- WORK ORDER:
From the line that contains "18×18×18 k-mesh) |" through the line that contains "k-mesh | 18×18×18 |", output every line of the listing below exactly and leave out all the rest.

[ENTRIES SUPPLIED]
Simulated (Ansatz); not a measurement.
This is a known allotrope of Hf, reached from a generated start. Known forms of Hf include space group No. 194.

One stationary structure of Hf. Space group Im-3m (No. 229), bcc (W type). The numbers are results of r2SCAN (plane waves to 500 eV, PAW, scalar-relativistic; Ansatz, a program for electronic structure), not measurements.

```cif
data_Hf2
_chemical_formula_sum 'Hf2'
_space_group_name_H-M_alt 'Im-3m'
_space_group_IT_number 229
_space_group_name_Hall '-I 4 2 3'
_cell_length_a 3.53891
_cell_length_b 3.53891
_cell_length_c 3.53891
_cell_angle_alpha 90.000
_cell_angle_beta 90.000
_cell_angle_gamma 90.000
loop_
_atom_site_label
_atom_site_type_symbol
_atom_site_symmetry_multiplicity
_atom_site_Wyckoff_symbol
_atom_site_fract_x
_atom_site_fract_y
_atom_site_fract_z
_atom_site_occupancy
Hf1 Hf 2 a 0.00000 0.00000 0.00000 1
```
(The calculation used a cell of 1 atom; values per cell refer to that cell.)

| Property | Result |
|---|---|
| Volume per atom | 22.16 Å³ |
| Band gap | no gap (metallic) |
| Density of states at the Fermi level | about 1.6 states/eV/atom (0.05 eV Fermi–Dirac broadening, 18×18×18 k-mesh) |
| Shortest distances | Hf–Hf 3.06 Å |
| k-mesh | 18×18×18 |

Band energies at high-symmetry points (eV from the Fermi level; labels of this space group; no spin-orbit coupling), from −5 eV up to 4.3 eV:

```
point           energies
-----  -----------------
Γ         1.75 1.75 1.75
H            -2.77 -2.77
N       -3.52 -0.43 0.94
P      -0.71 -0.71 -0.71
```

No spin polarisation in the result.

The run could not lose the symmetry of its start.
[/ENTRIES SUPPLIED]

- RESPONSE AREA:
| Density of states at the Fermi level | about 1.6 states/eV/atom (0.05 eV Fermi–Dirac broadening, 18×18×18 k-mesh) |
| Shortest distances | Hf–Hf 3.06 Å |
| k-mesh | 18×18×18 |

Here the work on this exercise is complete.